------

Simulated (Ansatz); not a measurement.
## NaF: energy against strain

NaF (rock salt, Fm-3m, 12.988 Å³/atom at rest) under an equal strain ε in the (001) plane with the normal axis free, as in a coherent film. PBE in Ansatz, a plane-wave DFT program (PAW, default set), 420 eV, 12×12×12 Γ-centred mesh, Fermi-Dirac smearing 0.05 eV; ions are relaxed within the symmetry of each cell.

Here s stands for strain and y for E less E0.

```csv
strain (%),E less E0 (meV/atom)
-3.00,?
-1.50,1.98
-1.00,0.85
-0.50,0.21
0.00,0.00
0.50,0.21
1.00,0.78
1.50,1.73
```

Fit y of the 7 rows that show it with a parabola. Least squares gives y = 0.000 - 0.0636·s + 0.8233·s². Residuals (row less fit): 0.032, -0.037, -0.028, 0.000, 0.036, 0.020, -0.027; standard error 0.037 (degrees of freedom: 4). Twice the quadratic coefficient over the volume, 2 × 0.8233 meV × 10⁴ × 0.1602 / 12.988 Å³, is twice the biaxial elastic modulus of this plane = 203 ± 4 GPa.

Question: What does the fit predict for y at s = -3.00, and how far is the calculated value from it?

------

▶ Work request
Print the records verbatim, stopping after the "Fit y of the" line.

▶ Problem solution
Simulated (Ansatz); not a measurement.
## NaF: energy against strain

NaF (rock salt, Fm-3m, 12.988 Å³/atom at rest) under an equal strain ε in the (001) plane with the normal axis free, as in a coherent film. PBE in Ansatz, a plane-wave DFT program (PAW, default set), 420 eV, 12×12×12 Γ-centred mesh, Fermi-Dirac smearing 0.05 eV; ions are relaxed within the symmetry of each cell.

Here s stands for strain and y for E less E0.

```csv
strain (%),E less E0 (meV/atom)
-3.00,?
-1.50,1.98
-1.00,0.85
-0.50,0.21
0.00,0.00
0.50,0.21
1.00,0.78
1.50,1.73
```

Fit y of the 7 rows that show it with a parabola. Least squares gives y = 0.000 - 0.0636·s + 0.8233·s². Residuals (row less fit): 0.032, -0.037, -0.028, 0.000, 0.036, 0.020, -0.027; standard error 0.037 (degrees of freedom: 4). Twice the quadratic coefficient over the volume, 2 × 0.8233 meV × 10⁴ × 0.1602 / 12.988 Å³, is twice the biaxial elastic modulus of this plane = 203 ± 4 GPa.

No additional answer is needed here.